● **ENTRIES SHOWN**:
╔══

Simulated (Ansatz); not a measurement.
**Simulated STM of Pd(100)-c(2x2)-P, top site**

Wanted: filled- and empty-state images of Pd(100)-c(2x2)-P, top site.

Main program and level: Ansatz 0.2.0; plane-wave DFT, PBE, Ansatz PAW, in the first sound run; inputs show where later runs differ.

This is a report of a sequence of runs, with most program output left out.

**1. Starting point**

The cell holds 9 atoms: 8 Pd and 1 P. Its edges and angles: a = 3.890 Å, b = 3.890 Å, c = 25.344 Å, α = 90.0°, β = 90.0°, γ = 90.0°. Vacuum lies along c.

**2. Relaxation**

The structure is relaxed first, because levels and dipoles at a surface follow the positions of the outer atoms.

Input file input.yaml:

╚══

● **ACTION ITEM**: From the material above, set down exactly the lines between the line holding "Wanted: filled- and" and the line holding "The structure is", inclusive. Include nothing else.

● **EXERCISE RESPONSE**:
Wanted: filled- and empty-state images of Pd(100)-c(2x2)-P, top site.

Main program and level: Ansatz 0.2.0; plane-wave DFT, PBE, Ansatz PAW, in the first sound run; inputs show where later runs differ.

This is a report of a sequence of runs, with most program output left out.

**1. Starting point**

The cell holds 9 atoms: 8 Pd and 1 P. Its edges and angles: a = 3.890 Å, b = 3.890 Å, c = 25.344 Å, α = 90.0°, β = 90.0°, γ = 90.0°. Vacuum lies along c.

**2. Relaxation**

The structure is relaxed first, because levels and dipoles at a surface follow the positions of the outer atoms.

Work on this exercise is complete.